**BRIEF**: Your reply should consist solely of the lines from the start of the material below through the line containing "Charge: 1 mol", reproduced exactly.

**INPUT DATA**:
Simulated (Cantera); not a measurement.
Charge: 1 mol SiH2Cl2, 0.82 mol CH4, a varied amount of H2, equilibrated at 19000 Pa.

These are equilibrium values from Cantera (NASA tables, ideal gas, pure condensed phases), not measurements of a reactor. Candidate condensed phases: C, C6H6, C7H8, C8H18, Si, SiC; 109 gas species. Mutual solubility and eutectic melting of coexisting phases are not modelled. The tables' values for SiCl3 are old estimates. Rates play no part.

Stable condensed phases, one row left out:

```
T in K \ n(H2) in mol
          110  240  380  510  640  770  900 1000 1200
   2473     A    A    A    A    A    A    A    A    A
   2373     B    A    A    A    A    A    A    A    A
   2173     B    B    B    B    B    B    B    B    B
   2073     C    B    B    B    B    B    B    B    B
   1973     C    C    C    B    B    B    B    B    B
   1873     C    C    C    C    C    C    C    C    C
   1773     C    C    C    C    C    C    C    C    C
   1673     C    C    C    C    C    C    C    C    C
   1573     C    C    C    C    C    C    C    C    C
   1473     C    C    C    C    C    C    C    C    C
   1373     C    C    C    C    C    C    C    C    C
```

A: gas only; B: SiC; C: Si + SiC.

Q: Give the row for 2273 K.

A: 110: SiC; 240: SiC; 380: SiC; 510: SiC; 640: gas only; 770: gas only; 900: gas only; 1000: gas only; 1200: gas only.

**REPLY**:
Simulated (Cantera); not a measurement.
Charge: 1 mol SiH2Cl2, 0.82 mol CH4, a varied amount of H2, equilibrated at 19000 Pa.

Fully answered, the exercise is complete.